Exercise:
Set down each line of the listing below exactly as it is written.

Information given:
::::::::

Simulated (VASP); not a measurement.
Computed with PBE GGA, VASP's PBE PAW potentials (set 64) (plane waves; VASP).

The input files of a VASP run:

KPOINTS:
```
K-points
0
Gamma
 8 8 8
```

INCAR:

::::::::

Written reply:
Simulated (VASP); not a measurement.
Computed with PBE GGA, VASP's PBE PAW potentials (set 64) (plane waves; VASP).

The input files of a VASP run:

KPOINTS:
```
K-points
0
Gamma
 8 8 8
```

INCAR:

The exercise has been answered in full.